═══ GIVEN DATA

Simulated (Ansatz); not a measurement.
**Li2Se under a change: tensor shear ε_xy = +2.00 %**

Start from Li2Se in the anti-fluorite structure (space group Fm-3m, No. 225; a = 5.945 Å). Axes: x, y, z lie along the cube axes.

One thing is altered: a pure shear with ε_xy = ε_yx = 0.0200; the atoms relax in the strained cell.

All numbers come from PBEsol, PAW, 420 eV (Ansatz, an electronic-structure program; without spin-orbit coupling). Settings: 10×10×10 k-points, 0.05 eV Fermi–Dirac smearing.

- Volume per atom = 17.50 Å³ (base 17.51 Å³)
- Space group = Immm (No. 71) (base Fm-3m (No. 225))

══════

Print the full listing again, word for word.

YOUR SOLUTION:
Simulated (Ansatz); not a measurement.
**Li2Se under a change: tensor shear ε_xy = +2.00 %**

Start from Li2Se in the anti-fluorite structure (space group Fm-3m, No. 225; a = 5.945 Å). Axes: x, y, z lie along the cube axes.

One thing is altered: a pure shear with ε_xy = ε_yx = 0.0200; the atoms relax in the strained cell.

All numbers come from PBEsol, PAW, 420 eV (Ansatz, an electronic-structure program; without spin-orbit coupling). Settings: 10×10×10 k-points, 0.05 eV Fermi–Dirac smearing.

- Volume per atom = 17.50 Å³ (base 17.51 Å³)
- Space group = Immm (No. 71) (base Fm-3m (No. 225))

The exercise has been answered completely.